#### Work request
The material must be copied out exactly, line for line.

#### Source material
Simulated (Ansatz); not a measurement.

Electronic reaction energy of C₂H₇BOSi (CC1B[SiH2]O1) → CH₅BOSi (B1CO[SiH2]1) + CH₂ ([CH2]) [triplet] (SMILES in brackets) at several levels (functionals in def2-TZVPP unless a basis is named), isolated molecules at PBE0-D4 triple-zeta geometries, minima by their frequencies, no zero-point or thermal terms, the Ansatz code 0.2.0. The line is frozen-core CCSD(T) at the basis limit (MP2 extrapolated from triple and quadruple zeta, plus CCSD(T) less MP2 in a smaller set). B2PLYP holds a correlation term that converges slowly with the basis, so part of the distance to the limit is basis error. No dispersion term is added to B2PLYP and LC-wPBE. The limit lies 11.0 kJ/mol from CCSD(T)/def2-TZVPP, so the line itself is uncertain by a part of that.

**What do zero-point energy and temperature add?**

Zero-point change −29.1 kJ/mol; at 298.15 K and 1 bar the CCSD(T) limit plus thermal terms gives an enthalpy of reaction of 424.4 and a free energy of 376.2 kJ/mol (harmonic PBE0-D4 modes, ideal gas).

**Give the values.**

#### Exercise result
Simulated (Ansatz); not a measurement.

Electronic reaction energy of C₂H₇BOSi (CC1B[SiH2]O1) → CH₅BOSi (B1CO[SiH2]1) + CH₂ ([CH2]) [triplet] (SMILES in brackets) at several levels (functionals in def2-TZVPP unless a basis is named), isolated molecules at PBE0-D4 triple-zeta geometries, minima by their frequencies, no zero-point or thermal terms, the Ansatz code 0.2.0. The line is frozen-core CCSD(T) at the basis limit (MP2 extrapolated from triple and quadruple zeta, plus CCSD(T) less MP2 in a smaller set). B2PLYP holds a correlation term that converges slowly with the basis, so part of the distance to the limit is basis error. No dispersion term is added to B2PLYP and LC-wPBE. The limit lies 11.0 kJ/mol from CCSD(T)/def2-TZVPP, so the line itself is uncertain by a part of that.

**What do zero-point energy and temperature add?**

Zero-point change −29.1 kJ/mol; at 298.15 K and 1 bar the CCSD(T) limit plus thermal terms gives an enthalpy of reaction of 424.4 and a free energy of 376.2 kJ/mol (harmonic PBE0-D4 modes, ideal gas).

**Give the values.**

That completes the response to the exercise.